++++
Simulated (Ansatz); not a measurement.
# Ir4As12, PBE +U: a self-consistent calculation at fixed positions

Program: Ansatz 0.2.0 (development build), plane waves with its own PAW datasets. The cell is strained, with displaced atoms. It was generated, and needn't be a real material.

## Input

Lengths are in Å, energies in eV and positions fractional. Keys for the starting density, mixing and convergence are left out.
++++

Please transcribe the full listing exactly, down to the last line.

Simulated (Ansatz); not a measurement.
# Ir4As12, PBE +U: a self-consistent calculation at fixed positions

Program: Ansatz 0.2.0 (development build), plane waves with its own PAW datasets. The cell is strained, with displaced atoms. It was generated, and needn't be a real material.

## Input

Lengths are in Å, energies in eV and positions fractional. Keys for the starting density, mixing and convergence are left out.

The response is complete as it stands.